• **WORK REQUEST**
What do the lines from the top of the data through the line with "Solution. B, tensor" say? Quote them exactly and include both ends.

• **RECORDS SUPPLIED**
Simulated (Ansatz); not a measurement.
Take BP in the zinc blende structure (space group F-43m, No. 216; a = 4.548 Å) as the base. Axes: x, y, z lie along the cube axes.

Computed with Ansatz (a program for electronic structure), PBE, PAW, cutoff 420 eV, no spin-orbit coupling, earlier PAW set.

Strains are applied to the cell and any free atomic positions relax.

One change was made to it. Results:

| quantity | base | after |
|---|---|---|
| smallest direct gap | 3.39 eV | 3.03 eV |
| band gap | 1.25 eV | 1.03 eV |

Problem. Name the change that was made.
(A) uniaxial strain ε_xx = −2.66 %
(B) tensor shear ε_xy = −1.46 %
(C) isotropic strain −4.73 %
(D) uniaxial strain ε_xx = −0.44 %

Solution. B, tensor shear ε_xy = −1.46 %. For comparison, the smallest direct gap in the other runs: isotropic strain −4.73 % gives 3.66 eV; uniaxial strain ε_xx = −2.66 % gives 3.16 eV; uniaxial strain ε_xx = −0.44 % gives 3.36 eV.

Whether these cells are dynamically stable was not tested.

• **YOUR RESPONSE**
Simulated (Ansatz); not a measurement.
Take BP in the zinc blende structure (space group F-43m, No. 216; a = 4.548 Å) as the base. Axes: x, y, z lie along the cube axes.

Computed with Ansatz (a program for electronic structure), PBE, PAW, cutoff 420 eV, no spin-orbit coupling, earlier PAW set.

Strains are applied to the cell and any free atomic positions relax.

One change was made to it. Results:

| quantity | base | after |
|---|---|---|
| smallest direct gap | 3.39 eV | 3.03 eV |
| band gap | 1.25 eV | 1.03 eV |

Problem. Name the change that was made.
(A) uniaxial strain ε_xx = −2.66 %
(B) tensor shear ε_xy = −1.46 %
(C) isotropic strain −4.73 %
(D) uniaxial strain ε_xx = −0.44 %

Solution. B, tensor shear ε_xy = −1.46 %. For comparison, the smallest direct gap in the other runs: isotropic strain −4.73 % gives 3.66 eV; uniaxial strain ε_xx = −2.66 % gives 3.16 eV; uniaxial strain ε_xx = −0.44 % gives 3.36 eV.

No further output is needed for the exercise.